§ Assignment
Give back only the lines in the records below from the one with "Frames of a" to the one with "These are results", both inclusive, word for word.

━━━━━━━━━━━━━━━━

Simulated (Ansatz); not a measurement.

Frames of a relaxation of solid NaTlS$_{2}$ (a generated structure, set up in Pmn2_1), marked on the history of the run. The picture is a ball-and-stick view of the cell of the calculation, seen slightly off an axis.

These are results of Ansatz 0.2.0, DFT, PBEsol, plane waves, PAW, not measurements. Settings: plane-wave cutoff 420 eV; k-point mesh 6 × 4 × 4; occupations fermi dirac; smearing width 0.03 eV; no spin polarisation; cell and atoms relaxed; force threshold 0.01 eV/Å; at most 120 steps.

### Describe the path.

━━━━━━━━━━━━━━━━

§ Answer box
Frames of a relaxation of solid NaTlS$_{2}$ (a generated structure, set up in Pmn2_1), marked on the history of the run. The picture is a ball-and-stick view of the cell of the calculation, seen slightly off an axis.

These are results of Ansatz 0.2.0, DFT, PBEsol, plane waves, PAW, not measurements. Settings: plane-wave cutoff 420 eV; k-point mesh 6 × 4 × 4; occupations fermi dirac; smearing width 0.03 eV; no spin polarisation; cell and atoms relaxed; force threshold 0.01 eV/Å; at most 120 steps.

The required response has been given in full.